Available data:
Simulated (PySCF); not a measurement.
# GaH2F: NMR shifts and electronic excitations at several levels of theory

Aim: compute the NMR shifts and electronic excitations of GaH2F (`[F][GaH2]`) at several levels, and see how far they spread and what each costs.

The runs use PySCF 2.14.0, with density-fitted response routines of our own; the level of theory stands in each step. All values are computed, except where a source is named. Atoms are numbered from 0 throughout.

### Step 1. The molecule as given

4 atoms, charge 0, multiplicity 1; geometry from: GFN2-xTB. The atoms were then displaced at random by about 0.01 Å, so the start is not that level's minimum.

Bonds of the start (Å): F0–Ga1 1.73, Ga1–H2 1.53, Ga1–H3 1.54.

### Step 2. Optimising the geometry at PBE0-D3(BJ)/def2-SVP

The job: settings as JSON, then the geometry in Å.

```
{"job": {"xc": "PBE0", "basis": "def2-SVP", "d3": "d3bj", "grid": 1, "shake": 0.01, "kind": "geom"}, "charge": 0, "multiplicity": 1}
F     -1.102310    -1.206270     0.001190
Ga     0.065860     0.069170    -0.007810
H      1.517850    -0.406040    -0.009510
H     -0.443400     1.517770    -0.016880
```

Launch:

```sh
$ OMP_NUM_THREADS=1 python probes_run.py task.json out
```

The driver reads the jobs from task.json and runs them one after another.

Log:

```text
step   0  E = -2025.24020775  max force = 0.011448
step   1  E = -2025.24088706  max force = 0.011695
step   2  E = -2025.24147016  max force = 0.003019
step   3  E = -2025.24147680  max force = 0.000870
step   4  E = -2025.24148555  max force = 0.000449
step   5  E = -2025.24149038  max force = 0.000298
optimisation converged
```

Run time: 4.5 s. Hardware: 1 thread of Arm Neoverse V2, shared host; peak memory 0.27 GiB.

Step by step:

Activity:
Your task is to reproduce the entries exactly, starting at the first line and ending with the line containing "### Step 1. The molecule as given".

Response box:
Simulated (PySCF); not a measurement.
# GaH2F: NMR shifts and electronic excitations at several levels of theory

Aim: compute the NMR shifts and electronic excitations of GaH2F (`[F][GaH2]`) at several levels, and see how far they spread and what each costs.

The runs use PySCF 2.14.0, with density-fitted response routines of our own; the level of theory stands in each step. All values are computed, except where a source is named. Atoms are numbered from 0 throughout.

### Step 1. The molecule as given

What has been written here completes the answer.